◇ ◇ ◇ ◇ ◇ ◇ ◇

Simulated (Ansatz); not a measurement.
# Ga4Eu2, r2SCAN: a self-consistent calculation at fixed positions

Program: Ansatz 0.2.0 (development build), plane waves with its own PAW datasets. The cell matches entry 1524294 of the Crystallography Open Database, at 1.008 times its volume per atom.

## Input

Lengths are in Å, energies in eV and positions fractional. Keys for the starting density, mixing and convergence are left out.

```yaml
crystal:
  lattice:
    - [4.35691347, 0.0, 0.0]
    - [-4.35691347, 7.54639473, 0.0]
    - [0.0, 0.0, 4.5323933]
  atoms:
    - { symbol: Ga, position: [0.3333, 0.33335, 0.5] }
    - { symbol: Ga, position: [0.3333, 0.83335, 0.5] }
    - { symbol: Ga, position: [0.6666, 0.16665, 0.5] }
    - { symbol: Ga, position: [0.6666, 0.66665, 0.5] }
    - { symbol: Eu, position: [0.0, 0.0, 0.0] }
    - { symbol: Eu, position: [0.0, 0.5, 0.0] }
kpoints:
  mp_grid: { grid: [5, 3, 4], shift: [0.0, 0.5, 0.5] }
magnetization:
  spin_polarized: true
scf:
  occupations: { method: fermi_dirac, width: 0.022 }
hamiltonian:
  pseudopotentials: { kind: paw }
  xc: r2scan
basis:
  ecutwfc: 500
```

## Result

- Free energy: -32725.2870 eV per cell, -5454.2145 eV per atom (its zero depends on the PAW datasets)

◇ ◇ ◇ ◇ ◇ ◇ ◇

Brief. All records are to be printed again, exactly and completely.

Exercise solution.
Simulated (Ansatz); not a measurement.
# Ga4Eu2, r2SCAN: a self-consistent calculation at fixed positions

Program: Ansatz 0.2.0 (development build), plane waves with its own PAW datasets. The cell matches entry 1524294 of the Crystallography Open Database, at 1.008 times its volume per atom.

## Input

Lengths are in Å, energies in eV and positions fractional. Keys for the starting density, mixing and convergence are left out.

```yaml
crystal:
  lattice:
    - [4.35691347, 0.0, 0.0]
    - [-4.35691347, 7.54639473, 0.0]
    - [0.0, 0.0, 4.5323933]
  atoms:
    - { symbol: Ga, position: [0.3333, 0.33335, 0.5] }
    - { symbol: Ga, position: [0.3333, 0.83335, 0.5] }
    - { symbol: Ga, position: [0.6666, 0.16665, 0.5] }
    - { symbol: Ga, position: [0.6666, 0.66665, 0.5] }
    - { symbol: Eu, position: [0.0, 0.0, 0.0] }
    - { symbol: Eu, position: [0.0, 0.5, 0.0] }
kpoints:
  mp_grid: { grid: [5, 3, 4], shift: [0.0, 0.5, 0.5] }
magnetization:
  spin_polarized: true
scf:
  occupations: { method: fermi_dirac, width: 0.022 }
hamiltonian:
  pseudopotentials: { kind: paw }
  xc: r2scan
basis:
  ecutwfc: 500
```

## Result

- Free energy: -32725.2870 eV per cell, -5454.2145 eV per atom (its zero depends on the PAW datasets)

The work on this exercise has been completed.